Dataset entries:
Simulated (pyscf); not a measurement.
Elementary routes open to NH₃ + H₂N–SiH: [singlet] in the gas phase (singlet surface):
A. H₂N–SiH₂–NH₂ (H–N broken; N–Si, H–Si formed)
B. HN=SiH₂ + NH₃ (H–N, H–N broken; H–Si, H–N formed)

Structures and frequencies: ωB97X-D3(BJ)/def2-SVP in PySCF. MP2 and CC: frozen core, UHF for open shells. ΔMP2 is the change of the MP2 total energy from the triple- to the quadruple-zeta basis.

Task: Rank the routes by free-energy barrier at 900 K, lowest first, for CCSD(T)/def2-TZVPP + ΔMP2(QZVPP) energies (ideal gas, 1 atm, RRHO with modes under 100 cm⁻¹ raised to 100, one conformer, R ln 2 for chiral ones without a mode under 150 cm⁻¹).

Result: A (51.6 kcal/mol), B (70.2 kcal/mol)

Work item:
Reproduce the data exactly, altering nothing.

Your solution:
Simulated (pyscf); not a measurement.
Elementary routes open to NH₃ + H₂N–SiH: [singlet] in the gas phase (singlet surface):
A. H₂N–SiH₂–NH₂ (H–N broken; N–Si, H–Si formed)
B. HN=SiH₂ + NH₃ (H–N, H–N broken; H–Si, H–N formed)

Structures and frequencies: ωB97X-D3(BJ)/def2-SVP in PySCF. MP2 and CC: frozen core, UHF for open shells. ΔMP2 is the change of the MP2 total energy from the triple- to the quadruple-zeta basis.

Task: Rank the routes by free-energy barrier at 900 K, lowest first, for CCSD(T)/def2-TZVPP + ΔMP2(QZVPP) energies (ideal gas, 1 atm, RRHO with modes under 100 cm⁻¹ raised to 100, one conformer, R ln 2 for chiral ones without a mode under 150 cm⁻¹).

Result: A (51.6 kcal/mol), B (70.2 kcal/mol)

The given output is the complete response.